ACTIVITY: All the data beneath this line is to be reproduced exactly.

=== DATA SHOWN ===
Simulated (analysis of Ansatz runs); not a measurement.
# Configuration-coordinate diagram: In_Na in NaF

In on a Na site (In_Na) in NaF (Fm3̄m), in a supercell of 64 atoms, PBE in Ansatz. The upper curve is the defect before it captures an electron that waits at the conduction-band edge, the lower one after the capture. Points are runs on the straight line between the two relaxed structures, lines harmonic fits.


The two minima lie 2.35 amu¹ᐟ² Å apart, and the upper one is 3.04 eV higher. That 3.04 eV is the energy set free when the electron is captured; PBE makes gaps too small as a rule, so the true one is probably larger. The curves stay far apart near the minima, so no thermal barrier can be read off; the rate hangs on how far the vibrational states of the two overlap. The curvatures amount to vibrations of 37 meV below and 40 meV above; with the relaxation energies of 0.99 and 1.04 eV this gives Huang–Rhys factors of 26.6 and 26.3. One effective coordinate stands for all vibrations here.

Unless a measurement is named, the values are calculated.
===

RESPONSE:
Simulated (analysis of Ansatz runs); not a measurement.
# Configuration-coordinate diagram: In_Na in NaF

In on a Na site (In_Na) in NaF (Fm3̄m), in a supercell of 64 atoms, PBE in Ansatz. The upper curve is the defect before it captures an electron that waits at the conduction-band edge, the lower one after the capture. Points are runs on the straight line between the two relaxed structures, lines harmonic fits.


The two minima lie 2.35 amu¹ᐟ² Å apart, and the upper one is 3.04 eV higher. That 3.04 eV is the energy set free when the electron is captured; PBE makes gaps too small as a rule, so the true one is probably larger. The curves stay far apart near the minima, so no thermal barrier can be read off; the rate hangs on how far the vibrational states of the two overlap. The curvatures amount to vibrations of 37 meV below and 40 meV above; with the relaxation energies of 0.99 and 1.04 eV this gives Huang–Rhys factors of 26.6 and 26.3. One effective coordinate stands for all vibrations here.

Unless a measurement is named, the values are calculated.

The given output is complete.